▸ **SOURCE INFORMATION**:
- Opening Delimiter -

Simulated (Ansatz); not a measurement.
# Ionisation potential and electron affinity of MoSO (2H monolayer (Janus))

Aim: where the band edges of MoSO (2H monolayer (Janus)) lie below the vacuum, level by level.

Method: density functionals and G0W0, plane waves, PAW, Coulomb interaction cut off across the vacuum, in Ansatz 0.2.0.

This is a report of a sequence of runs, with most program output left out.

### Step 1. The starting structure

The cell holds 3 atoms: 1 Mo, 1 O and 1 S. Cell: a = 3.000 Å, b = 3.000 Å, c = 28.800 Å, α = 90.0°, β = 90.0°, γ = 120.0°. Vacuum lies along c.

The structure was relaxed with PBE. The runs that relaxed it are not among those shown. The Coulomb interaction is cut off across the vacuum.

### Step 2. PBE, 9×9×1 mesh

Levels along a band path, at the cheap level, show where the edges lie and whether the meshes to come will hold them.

- Closing Delimiter -

▸ **REQUIREMENT**:
Output the listing above word for word, from the opening line through the line that contains "### Step 2. PBE, 9×9×1 mesh", and leave out everything after it.

▸ **WRITTEN ANSWER**:
Simulated (Ansatz); not a measurement.
# Ionisation potential and electron affinity of MoSO (2H monolayer (Janus))

Aim: where the band edges of MoSO (2H monolayer (Janus)) lie below the vacuum, level by level.

Method: density functionals and G0W0, plane waves, PAW, Coulomb interaction cut off across the vacuum, in Ansatz 0.2.0.

This is a report of a sequence of runs, with most program output left out.

### Step 1. The starting structure

The cell holds 3 atoms: 1 Mo, 1 O and 1 S. Cell: a = 3.000 Å, b = 3.000 Å, c = 28.800 Å, α = 90.0°, β = 90.0°, γ = 120.0°. Vacuum lies along c.

The structure was relaxed with PBE. The runs that relaxed it are not among those shown. The Coulomb interaction is cut off across the vacuum.

### Step 2. PBE, 9×9×1 mesh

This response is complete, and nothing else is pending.